■ WORK ITEM ■
Lines from the top of the listing down to the one with "Computed with Ansatz", inclusive, are to be copied exactly.

*** EXTRACTED ENTRIES Section Begins ***

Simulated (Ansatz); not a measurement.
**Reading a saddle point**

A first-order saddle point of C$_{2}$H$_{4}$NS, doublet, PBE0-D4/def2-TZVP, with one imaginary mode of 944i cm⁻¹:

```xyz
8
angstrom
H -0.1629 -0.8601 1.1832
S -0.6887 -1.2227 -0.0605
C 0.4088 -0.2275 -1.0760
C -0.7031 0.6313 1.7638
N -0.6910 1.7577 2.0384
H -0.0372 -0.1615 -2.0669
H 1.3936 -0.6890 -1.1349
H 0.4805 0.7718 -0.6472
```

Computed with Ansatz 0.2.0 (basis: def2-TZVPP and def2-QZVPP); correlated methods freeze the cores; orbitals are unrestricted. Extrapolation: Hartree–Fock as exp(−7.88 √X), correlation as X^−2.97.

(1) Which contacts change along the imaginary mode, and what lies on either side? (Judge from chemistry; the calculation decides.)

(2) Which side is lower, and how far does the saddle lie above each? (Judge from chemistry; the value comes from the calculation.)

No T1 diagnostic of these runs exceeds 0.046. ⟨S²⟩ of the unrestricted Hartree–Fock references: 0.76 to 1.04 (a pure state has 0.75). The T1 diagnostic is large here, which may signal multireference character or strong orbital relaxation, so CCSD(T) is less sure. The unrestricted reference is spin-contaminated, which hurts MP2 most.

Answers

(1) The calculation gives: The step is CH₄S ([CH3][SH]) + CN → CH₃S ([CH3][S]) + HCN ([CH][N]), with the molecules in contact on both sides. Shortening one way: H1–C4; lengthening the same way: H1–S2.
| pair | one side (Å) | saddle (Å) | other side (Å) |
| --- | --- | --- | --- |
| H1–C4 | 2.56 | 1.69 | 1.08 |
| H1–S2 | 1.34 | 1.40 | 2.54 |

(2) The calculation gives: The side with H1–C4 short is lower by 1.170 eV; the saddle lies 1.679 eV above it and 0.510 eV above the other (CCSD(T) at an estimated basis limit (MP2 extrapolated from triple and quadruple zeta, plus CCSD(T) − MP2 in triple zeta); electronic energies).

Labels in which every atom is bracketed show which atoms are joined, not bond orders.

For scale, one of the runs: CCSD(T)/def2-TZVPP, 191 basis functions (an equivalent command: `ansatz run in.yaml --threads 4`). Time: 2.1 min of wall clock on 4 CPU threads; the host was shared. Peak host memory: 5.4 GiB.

*** EXTRACTED ENTRIES Section Ends ***

■ EXERCISE SOLUTION ■
Simulated (Ansatz); not a measurement.
**Reading a saddle point**

A first-order saddle point of C$_{2}$H$_{4}$NS, doublet, PBE0-D4/def2-TZVP, with one imaginary mode of 944i cm⁻¹:

```xyz
8
angstrom
H -0.1629 -0.8601 1.1832
S -0.6887 -1.2227 -0.0605
C 0.4088 -0.2275 -1.0760
C -0.7031 0.6313 1.7638
N -0.6910 1.7577 2.0384
H -0.0372 -0.1615 -2.0669
H 1.3936 -0.6890 -1.1349
H 0.4805 0.7718 -0.6472
```

Computed with Ansatz 0.2.0 (basis: def2-TZVPP and def2-QZVPP); correlated methods freeze the cores; orbitals are unrestricted. Extrapolation: Hartree–Fock as exp(−7.88 √X), correlation as X^−2.97.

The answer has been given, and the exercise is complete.